Task item> Repeat the entries that appear below, exactly and in full.

Provided records>
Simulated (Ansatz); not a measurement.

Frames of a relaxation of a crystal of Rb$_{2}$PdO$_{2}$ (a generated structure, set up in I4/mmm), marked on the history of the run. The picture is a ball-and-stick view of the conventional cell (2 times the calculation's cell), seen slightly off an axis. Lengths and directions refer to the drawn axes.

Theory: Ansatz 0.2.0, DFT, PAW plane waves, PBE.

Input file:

Solution>
Simulated (Ansatz); not a measurement.

Frames of a relaxation of a crystal of Rb$_{2}$PdO$_{2}$ (a generated structure, set up in I4/mmm), marked on the history of the run. The picture is a ball-and-stick view of the conventional cell (2 times the calculation's cell), seen slightly off an axis. Lengths and directions refer to the drawn axes.

Theory: Ansatz 0.2.0, DFT, PAW plane waves, PBE.

Input file:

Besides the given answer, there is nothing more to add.